* Action item
Begin at the top of the listing below. Write each line out exactly, ending with the line that holds "# Shielding tensors".

* Data shown
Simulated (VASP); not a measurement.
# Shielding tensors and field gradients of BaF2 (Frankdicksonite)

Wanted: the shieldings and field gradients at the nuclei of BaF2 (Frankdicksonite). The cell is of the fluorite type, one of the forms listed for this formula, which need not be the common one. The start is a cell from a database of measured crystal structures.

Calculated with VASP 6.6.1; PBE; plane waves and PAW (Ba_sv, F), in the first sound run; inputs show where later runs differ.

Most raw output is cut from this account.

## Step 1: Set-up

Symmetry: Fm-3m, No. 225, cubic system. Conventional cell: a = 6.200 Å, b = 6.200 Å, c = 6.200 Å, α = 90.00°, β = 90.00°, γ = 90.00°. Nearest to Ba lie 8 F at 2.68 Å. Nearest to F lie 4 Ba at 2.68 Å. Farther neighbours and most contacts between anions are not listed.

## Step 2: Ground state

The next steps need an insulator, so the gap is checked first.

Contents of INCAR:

* Exercise solution
Simulated (VASP); not a measurement.
# Shielding tensors and field gradients of BaF2 (Frankdicksonite)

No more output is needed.